*** INFORMATION SUPPLIED ***

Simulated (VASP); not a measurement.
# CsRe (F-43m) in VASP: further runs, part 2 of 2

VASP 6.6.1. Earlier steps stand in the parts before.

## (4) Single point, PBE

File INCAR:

*** End of INFORMATION SUPPLIED ***

• WORK ORDER:
Top to bottom, set down the whole listing exactly.

• EXERCISE RESPONSE:
Simulated (VASP); not a measurement.
# CsRe (F-43m) in VASP: further runs, part 2 of 2

VASP 6.6.1. Earlier steps stand in the parts before.

## (4) Single point, PBE

File INCAR:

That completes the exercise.